☆ ☆ ☆

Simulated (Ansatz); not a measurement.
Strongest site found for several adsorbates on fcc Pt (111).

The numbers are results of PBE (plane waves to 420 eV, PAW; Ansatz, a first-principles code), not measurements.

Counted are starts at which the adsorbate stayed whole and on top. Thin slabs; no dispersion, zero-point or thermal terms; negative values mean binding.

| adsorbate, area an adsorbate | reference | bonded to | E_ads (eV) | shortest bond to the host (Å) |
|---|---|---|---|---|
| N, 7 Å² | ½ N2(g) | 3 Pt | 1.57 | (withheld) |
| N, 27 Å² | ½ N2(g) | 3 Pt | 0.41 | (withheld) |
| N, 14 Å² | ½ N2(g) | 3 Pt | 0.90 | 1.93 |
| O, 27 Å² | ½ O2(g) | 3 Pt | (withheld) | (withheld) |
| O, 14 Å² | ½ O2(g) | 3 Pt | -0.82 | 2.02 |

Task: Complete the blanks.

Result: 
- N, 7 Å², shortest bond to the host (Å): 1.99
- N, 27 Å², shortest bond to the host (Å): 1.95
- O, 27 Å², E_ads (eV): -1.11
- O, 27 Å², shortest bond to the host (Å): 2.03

☆ ☆ ☆

> **WORK INSTRUCTION**: Word for word, restate the lines above from the line containing "Counted are starts" through the line containing "-0.82 | 2.02 |", with both included and nothing else.

> **PROBLEM SOLUTION**:
Counted are starts at which the adsorbate stayed whole and on top. Thin slabs; no dispersion, zero-point or thermal terms; negative values mean binding.

| adsorbate, area an adsorbate | reference | bonded to | E_ads (eV) | shortest bond to the host (Å) |
|---|---|---|---|---|
| N, 7 Å² | ½ N2(g) | 3 Pt | 1.57 | (withheld) |
| N, 27 Å² | ½ N2(g) | 3 Pt | 0.41 | (withheld) |
| N, 14 Å² | ½ N2(g) | 3 Pt | 0.90 | 1.93 |
| O, 27 Å² | ½ O2(g) | 3 Pt | (withheld) | (withheld) |
| O, 14 Å² | ½ O2(g) | 3 Pt | -0.82 | 2.02 |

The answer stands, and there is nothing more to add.